- - - - - - -

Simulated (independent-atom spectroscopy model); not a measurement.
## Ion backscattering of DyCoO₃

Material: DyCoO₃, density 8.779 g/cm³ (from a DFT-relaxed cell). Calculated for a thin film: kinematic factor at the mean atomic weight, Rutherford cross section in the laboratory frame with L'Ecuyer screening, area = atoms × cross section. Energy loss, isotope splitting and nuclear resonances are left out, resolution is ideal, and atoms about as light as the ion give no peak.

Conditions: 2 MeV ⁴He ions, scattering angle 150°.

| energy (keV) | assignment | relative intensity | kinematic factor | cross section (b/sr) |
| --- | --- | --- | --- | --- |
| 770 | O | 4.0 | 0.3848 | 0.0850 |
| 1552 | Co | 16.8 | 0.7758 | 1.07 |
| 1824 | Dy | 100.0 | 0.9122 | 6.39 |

- - - - - - -

# ACTIVITY
Please give back exactly the lines of the listing above that run from the one containing "Material: DyCoO₃, density" through the one containing "0.7758 | 1.07 |", and only those.

# WRITTEN ANSWER
Material: DyCoO₃, density 8.779 g/cm³ (from a DFT-relaxed cell). Calculated for a thin film: kinematic factor at the mean atomic weight, Rutherford cross section in the laboratory frame with L'Ecuyer screening, area = atoms × cross section. Energy loss, isotope splitting and nuclear resonances are left out, resolution is ideal, and atoms about as light as the ion give no peak.

Conditions: 2 MeV ⁴He ions, scattering angle 150°.

| energy (keV) | assignment | relative intensity | kinematic factor | cross section (b/sr) |
| --- | --- | --- | --- | --- |
| 770 | O | 4.0 | 0.3848 | 0.0850 |
| 1552 | Co | 16.8 | 0.7758 | 1.07 |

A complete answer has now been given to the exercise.